▶ _Task item_
Your answer must contain each line of the data, copied exactly.

Information START
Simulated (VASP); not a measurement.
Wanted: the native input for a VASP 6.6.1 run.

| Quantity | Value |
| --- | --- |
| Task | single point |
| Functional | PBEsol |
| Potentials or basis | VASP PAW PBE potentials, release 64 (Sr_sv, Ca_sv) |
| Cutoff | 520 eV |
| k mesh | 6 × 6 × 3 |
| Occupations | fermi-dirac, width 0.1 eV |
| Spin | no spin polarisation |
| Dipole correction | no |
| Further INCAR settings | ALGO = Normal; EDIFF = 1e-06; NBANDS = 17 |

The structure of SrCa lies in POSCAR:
Information END

▶ _Answer section_
Simulated (VASP); not a measurement.
Wanted: the native input for a VASP 6.6.1 run.

| Quantity | Value |
| --- | --- |
| Task | single point |
| Functional | PBEsol |
| Potentials or basis | VASP PAW PBE potentials, release 64 (Sr_sv, Ca_sv) |
| Cutoff | 520 eV |
| k mesh | 6 × 6 × 3 |
| Occupations | fermi-dirac, width 0.1 eV |
| Spin | no spin polarisation |
| Dipole correction | no |
| Further INCAR settings | ALGO = Normal; EDIFF = 1e-06; NBANDS = 17 |

The structure of SrCa lies in POSCAR:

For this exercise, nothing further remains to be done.